________________________
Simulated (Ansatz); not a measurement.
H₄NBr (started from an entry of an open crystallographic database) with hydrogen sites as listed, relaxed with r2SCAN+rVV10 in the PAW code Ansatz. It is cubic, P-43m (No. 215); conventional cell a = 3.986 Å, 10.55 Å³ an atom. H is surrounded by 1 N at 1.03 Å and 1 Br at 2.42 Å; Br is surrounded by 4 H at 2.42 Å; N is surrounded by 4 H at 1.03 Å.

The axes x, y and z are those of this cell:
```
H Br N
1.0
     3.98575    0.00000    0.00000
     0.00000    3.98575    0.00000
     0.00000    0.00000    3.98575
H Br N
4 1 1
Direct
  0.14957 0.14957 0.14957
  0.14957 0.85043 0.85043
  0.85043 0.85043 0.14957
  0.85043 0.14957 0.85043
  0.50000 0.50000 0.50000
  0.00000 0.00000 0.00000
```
________________________

_Assignment_: Retype all the material exactly as shown.

_Answer area_:
Simulated (Ansatz); not a measurement.
H₄NBr (started from an entry of an open crystallographic database) with hydrogen sites as listed, relaxed with r2SCAN+rVV10 in the PAW code Ansatz. It is cubic, P-43m (No. 215); conventional cell a = 3.986 Å, 10.55 Å³ an atom. H is surrounded by 1 N at 1.03 Å and 1 Br at 2.42 Å; Br is surrounded by 4 H at 2.42 Å; N is surrounded by 4 H at 1.03 Å.

The axes x, y and z are those of this cell:
```
H Br N
1.0
     3.98575    0.00000    0.00000
     0.00000    3.98575    0.00000
     0.00000    0.00000    3.98575
H Br N
4 1 1
Direct
  0.14957 0.14957 0.14957
  0.14957 0.85043 0.85043
  0.85043 0.85043 0.14957
  0.85043 0.14957 0.85043
  0.50000 0.50000 0.50000
  0.00000 0.00000 0.00000
```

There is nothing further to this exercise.